------

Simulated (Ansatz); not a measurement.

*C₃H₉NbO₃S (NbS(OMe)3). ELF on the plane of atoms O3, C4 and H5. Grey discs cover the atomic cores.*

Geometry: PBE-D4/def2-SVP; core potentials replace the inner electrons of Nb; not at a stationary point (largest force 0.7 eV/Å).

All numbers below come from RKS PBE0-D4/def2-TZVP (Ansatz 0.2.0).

------

**Work order**
Each record above needs to be reproduced exactly as written.

**Response area**
Simulated (Ansatz); not a measurement.

*C₃H₉NbO₃S (NbS(OMe)3). ELF on the plane of atoms O3, C4 and H5. Grey discs cover the atomic cores.*

Geometry: PBE-D4/def2-SVP; core potentials replace the inner electrons of Nb; not at a stationary point (largest force 0.7 eV/Å).

All numbers below come from RKS PBE0-D4/def2-TZVP (Ansatz 0.2.0).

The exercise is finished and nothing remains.